RECORDS SHOWN –
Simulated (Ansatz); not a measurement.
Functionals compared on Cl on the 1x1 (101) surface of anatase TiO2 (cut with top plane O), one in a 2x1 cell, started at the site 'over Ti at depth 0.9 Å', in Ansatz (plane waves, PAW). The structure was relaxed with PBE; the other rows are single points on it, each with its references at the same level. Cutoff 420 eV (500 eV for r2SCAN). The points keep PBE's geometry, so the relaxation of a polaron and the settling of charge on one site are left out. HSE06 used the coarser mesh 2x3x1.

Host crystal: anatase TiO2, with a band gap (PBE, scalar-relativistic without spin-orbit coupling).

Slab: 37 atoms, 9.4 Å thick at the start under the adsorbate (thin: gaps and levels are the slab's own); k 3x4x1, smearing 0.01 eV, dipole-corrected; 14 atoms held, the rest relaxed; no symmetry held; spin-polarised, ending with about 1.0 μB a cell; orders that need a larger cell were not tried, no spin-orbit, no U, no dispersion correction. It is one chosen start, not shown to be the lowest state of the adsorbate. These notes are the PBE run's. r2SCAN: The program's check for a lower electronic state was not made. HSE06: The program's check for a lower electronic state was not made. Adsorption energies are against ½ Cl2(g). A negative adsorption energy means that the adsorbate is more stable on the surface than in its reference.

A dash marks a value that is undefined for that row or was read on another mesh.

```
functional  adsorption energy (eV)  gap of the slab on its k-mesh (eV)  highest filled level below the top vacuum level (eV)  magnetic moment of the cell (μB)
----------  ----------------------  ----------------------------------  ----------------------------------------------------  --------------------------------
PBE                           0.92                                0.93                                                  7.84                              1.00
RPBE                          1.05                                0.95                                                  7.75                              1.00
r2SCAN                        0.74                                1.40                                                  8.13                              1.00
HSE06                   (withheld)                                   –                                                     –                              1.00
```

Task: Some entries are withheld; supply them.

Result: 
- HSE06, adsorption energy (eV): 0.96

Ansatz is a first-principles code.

ACTION ITEM – Copy out each line of the data above, exactly, if it lies between the line holding "Task: Some entries are withheld; supply them." and the line holding "- HSE06, adsorption energy (eV): 0.96", inclusive; copy no other line.

TASK RESULT –
Task: Some entries are withheld; supply them.

Result: 
- HSE06, adsorption energy (eV): 0.96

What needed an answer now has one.